* [STUDY MATERIAL]:
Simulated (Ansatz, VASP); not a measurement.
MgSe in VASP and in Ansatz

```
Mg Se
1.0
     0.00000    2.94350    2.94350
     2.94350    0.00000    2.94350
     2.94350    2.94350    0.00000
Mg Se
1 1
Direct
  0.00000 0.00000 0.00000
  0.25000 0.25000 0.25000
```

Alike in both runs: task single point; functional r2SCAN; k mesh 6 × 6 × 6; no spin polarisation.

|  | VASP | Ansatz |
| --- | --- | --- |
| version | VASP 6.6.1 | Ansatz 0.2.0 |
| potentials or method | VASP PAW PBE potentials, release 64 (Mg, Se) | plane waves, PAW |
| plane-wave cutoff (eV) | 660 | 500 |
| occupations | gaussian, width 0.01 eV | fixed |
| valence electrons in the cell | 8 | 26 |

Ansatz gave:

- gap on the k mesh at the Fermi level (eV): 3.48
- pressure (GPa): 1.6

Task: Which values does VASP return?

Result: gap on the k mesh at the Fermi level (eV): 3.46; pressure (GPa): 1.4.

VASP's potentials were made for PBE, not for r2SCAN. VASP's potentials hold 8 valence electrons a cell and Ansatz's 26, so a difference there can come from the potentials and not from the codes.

* [REQUIRED ACTION]: Return the listing above in its exact form.

* [EXERCISE RESULT]:
Simulated (Ansatz, VASP); not a measurement.
MgSe in VASP and in Ansatz

```
Mg Se
1.0
     0.00000    2.94350    2.94350
     2.94350    0.00000    2.94350
     2.94350    2.94350    0.00000
Mg Se
1 1
Direct
  0.00000 0.00000 0.00000
  0.25000 0.25000 0.25000
```

Alike in both runs: task single point; functional r2SCAN; k mesh 6 × 6 × 6; no spin polarisation.

|  | VASP | Ansatz |
| --- | --- | --- |
| version | VASP 6.6.1 | Ansatz 0.2.0 |
| potentials or method | VASP PAW PBE potentials, release 64 (Mg, Se) | plane waves, PAW |
| plane-wave cutoff (eV) | 660 | 500 |
| occupations | gaussian, width 0.01 eV | fixed |
| valence electrons in the cell | 8 | 26 |

Ansatz gave:

- gap on the k mesh at the Fermi level (eV): 3.48
- pressure (GPa): 1.6

Task: Which values does VASP return?

Result: gap on the k mesh at the Fermi level (eV): 3.46; pressure (GPa): 1.4.

VASP's potentials were made for PBE, not for r2SCAN. VASP's potentials hold 8 valence electrons a cell and Ansatz's 26, so a difference there can come from the potentials and not from the codes.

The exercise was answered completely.